Assigned task:
Nothing is to be left out: repeat every entry exactly as given.

Recorded data: Begin

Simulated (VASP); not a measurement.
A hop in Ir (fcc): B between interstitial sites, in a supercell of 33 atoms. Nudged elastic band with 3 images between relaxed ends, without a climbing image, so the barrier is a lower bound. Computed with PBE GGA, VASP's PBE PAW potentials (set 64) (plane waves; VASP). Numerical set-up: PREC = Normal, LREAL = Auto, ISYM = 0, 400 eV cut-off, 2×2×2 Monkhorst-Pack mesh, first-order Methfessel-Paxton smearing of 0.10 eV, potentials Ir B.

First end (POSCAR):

Recorded data: End

Task solution:
Simulated (VASP); not a measurement.
A hop in Ir (fcc): B between interstitial sites, in a supercell of 33 atoms. Nudged elastic band with 3 images between relaxed ends, without a climbing image, so the barrier is a lower bound. Computed with PBE GGA, VASP's PBE PAW potentials (set 64) (plane waves; VASP). Numerical set-up: PREC = Normal, LREAL = Auto, ISYM = 0, 400 eV cut-off, 2×2×2 Monkhorst-Pack mesh, first-order Methfessel-Paxton smearing of 0.10 eV, potentials Ir B.

First end (POSCAR):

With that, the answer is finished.